> [WORK INSTRUCTION] When you reach the line containing "Program: Ansatz 0.2.0" in the entries below, start writing out each line exactly, and stop after the line containing "### 2 The code".

> [DATA]
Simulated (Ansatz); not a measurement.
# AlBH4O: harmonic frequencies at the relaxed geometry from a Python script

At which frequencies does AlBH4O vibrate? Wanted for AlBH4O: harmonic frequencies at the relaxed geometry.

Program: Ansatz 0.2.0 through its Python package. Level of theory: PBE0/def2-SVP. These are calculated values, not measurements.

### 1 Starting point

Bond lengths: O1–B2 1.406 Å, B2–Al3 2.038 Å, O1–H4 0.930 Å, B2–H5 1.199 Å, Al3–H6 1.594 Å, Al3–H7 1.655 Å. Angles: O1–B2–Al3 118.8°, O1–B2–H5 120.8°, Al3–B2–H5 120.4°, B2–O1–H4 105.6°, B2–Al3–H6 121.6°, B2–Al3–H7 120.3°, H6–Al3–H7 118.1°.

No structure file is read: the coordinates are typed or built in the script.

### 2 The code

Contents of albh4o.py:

> [TASK ANSWER]
Program: Ansatz 0.2.0 through its Python package. Level of theory: PBE0/def2-SVP. These are calculated values, not measurements.

### 1 Starting point

Bond lengths: O1–B2 1.406 Å, B2–Al3 2.038 Å, O1–H4 0.930 Å, B2–H5 1.199 Å, Al3–H6 1.594 Å, Al3–H7 1.655 Å. Angles: O1–B2–Al3 118.8°, O1–B2–H5 120.8°, Al3–B2–H5 120.4°, B2–O1–H4 105.6°, B2–Al3–H6 121.6°, B2–Al3–H7 120.3°, H6–Al3–H7 118.1°.

No structure file is read: the coordinates are typed or built in the script.

### 2 The code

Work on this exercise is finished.